• [Source data]:
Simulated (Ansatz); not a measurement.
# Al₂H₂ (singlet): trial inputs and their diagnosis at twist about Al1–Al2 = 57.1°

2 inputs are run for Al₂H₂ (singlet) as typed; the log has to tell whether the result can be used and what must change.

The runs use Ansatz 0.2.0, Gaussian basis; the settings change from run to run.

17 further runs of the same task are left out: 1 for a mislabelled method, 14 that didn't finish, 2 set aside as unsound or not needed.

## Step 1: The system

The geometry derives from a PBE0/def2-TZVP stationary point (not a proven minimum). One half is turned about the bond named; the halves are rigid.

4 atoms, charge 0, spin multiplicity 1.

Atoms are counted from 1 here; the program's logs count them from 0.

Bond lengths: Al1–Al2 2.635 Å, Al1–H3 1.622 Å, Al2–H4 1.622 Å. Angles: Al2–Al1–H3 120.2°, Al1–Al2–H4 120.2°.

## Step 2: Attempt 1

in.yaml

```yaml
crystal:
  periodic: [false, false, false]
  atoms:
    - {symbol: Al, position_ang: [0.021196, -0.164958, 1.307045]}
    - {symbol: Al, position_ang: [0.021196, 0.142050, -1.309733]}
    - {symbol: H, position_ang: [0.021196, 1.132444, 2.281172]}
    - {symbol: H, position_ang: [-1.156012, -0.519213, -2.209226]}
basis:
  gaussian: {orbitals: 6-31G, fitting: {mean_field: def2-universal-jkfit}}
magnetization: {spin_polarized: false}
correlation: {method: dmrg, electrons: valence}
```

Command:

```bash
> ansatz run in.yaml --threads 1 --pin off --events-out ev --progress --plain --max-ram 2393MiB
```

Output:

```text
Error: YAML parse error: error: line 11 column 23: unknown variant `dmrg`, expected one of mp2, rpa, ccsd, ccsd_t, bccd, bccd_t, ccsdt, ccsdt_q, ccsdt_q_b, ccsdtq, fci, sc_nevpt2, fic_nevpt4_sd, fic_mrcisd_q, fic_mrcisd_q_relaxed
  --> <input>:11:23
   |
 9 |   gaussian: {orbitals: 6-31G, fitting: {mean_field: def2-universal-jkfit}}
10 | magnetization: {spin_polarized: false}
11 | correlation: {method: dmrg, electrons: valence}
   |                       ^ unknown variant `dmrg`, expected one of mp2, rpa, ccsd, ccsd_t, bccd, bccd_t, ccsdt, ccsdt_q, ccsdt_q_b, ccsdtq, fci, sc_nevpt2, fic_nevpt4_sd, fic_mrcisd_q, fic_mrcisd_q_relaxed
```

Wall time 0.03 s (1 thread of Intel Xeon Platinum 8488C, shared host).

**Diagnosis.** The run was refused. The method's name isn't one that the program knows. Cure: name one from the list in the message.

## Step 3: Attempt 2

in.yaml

• [Work order]: Every line from the start of the material above through the line that contains "17 further runs" must be written out exactly, with both ends included.

• [Expected answer]:
Simulated (Ansatz); not a measurement.
# Al₂H₂ (singlet): trial inputs and their diagnosis at twist about Al1–Al2 = 57.1°

2 inputs are run for Al₂H₂ (singlet) as typed; the log has to tell whether the result can be used and what must change.

The runs use Ansatz 0.2.0, Gaussian basis; the settings change from run to run.

17 further runs of the same task are left out: 1 for a mislabelled method, 14 that didn't finish, 2 set aside as unsound or not needed.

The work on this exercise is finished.